Dataset records:
***
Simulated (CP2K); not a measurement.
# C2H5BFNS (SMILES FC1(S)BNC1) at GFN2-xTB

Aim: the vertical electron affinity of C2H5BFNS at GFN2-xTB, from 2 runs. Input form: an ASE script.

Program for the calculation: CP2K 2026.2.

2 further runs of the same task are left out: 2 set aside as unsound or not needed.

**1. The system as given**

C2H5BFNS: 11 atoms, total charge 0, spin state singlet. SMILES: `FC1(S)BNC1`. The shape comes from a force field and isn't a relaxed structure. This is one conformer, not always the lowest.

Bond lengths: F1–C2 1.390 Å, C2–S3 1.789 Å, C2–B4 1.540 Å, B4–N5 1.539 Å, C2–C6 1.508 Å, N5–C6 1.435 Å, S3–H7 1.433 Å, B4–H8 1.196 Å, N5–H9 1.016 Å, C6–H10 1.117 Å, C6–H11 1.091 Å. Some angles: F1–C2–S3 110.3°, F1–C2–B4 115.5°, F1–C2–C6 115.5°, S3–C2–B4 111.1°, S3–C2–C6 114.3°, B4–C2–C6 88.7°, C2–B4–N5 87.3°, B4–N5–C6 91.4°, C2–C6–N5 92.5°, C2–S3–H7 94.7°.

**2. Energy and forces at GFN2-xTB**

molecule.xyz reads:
***

Work request: The output should be the entire listing, exactly as it is.

Exercise output:
Simulated (CP2K); not a measurement.
# C2H5BFNS (SMILES FC1(S)BNC1) at GFN2-xTB

Aim: the vertical electron affinity of C2H5BFNS at GFN2-xTB, from 2 runs. Input form: an ASE script.

Program for the calculation: CP2K 2026.2.

2 further runs of the same task are left out: 2 set aside as unsound or not needed.

**1. The system as given**

C2H5BFNS: 11 atoms, total charge 0, spin state singlet. SMILES: `FC1(S)BNC1`. The shape comes from a force field and isn't a relaxed structure. This is one conformer, not always the lowest.

Bond lengths: F1–C2 1.390 Å, C2–S3 1.789 Å, C2–B4 1.540 Å, B4–N5 1.539 Å, C2–C6 1.508 Å, N5–C6 1.435 Å, S3–H7 1.433 Å, B4–H8 1.196 Å, N5–H9 1.016 Å, C6–H10 1.117 Å, C6–H11 1.091 Å. Some angles: F1–C2–S3 110.3°, F1–C2–B4 115.5°, F1–C2–C6 115.5°, S3–C2–B4 111.1°, S3–C2–C6 114.3°, B4–C2–C6 88.7°, C2–B4–N5 87.3°, B4–N5–C6 91.4°, C2–C6–N5 92.5°, C2–S3–H7 94.7°.

**2. Energy and forces at GFN2-xTB**

molecule.xyz reads:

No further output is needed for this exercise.